- [Work instruction] Exactly the lines from the opening of the records through the line containing "B: 102 cm⁻¹, Br–Ru–N bending" should be copied, with both included.

- [Material supplied]
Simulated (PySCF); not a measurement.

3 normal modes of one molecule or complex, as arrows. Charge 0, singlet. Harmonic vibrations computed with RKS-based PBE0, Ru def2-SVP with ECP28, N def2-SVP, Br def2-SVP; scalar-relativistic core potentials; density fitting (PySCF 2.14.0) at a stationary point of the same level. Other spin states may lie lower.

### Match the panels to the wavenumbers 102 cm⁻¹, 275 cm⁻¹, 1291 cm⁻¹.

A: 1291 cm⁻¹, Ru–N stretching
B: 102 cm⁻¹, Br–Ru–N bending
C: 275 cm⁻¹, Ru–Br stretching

- [Answer box]
Simulated (PySCF); not a measurement.

3 normal modes of one molecule or complex, as arrows. Charge 0, singlet. Harmonic vibrations computed with RKS-based PBE0, Ru def2-SVP with ECP28, N def2-SVP, Br def2-SVP; scalar-relativistic core potentials; density fitting (PySCF 2.14.0) at a stationary point of the same level. Other spin states may lie lower.

### Match the panels to the wavenumbers 102 cm⁻¹, 275 cm⁻¹, 1291 cm⁻¹.

A: 1291 cm⁻¹, Ru–N stretching
B: 102 cm⁻¹, Br–Ru–N bending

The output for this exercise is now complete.